ENTRIES SHOWN
....
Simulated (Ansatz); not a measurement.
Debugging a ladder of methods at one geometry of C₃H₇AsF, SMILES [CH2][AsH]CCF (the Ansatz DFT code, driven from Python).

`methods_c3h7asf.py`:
....

WORK TASK
Please print, exactly and with nothing else, the lines from the first line of the entries through the line containing "Debugging a ladder".

SOLUTION
Simulated (Ansatz); not a measurement.
Debugging a ladder of methods at one geometry of C₃H₇AsF, SMILES [CH2][AsH]CCF (the Ansatz DFT code, driven from Python).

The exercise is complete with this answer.